◆ Work order
Every record here should be printed again exactly.

◆ Excerpted data
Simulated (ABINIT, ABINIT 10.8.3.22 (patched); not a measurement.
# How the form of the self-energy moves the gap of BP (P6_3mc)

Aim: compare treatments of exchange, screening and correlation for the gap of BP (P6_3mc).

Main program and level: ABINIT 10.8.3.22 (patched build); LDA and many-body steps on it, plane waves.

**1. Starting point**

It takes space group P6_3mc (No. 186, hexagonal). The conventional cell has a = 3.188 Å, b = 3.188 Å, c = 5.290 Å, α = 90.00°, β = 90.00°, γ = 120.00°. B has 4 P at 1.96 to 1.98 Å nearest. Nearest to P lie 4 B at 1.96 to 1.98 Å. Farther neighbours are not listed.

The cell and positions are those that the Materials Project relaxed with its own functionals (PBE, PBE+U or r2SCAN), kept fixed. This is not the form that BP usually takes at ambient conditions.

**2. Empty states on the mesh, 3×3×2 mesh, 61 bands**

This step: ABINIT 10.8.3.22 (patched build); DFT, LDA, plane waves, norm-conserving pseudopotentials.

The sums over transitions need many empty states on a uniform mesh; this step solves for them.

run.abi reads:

◆ Your response
Simulated (ABINIT, ABINIT 10.8.3.22 (patched); not a measurement.
# How the form of the self-energy moves the gap of BP (P6_3mc)

Aim: compare treatments of exchange, screening and correlation for the gap of BP (P6_3mc).

Main program and level: ABINIT 10.8.3.22 (patched build); LDA and many-body steps on it, plane waves.

**1. Starting point**

It takes space group P6_3mc (No. 186, hexagonal). The conventional cell has a = 3.188 Å, b = 3.188 Å, c = 5.290 Å, α = 90.00°, β = 90.00°, γ = 120.00°. B has 4 P at 1.96 to 1.98 Å nearest. Nearest to P lie 4 B at 1.96 to 1.98 Å. Farther neighbours are not listed.

The cell and positions are those that the Materials Project relaxed with its own functionals (PBE, PBE+U or r2SCAN), kept fixed. This is not the form that BP usually takes at ambient conditions.

**2. Empty states on the mesh, 3×3×2 mesh, 61 bands**

This step: ABINIT 10.8.3.22 (patched build); DFT, LDA, plane waves, norm-conserving pseudopotentials.

The sums over transitions need many empty states on a uniform mesh; this step solves for them.

run.abi reads:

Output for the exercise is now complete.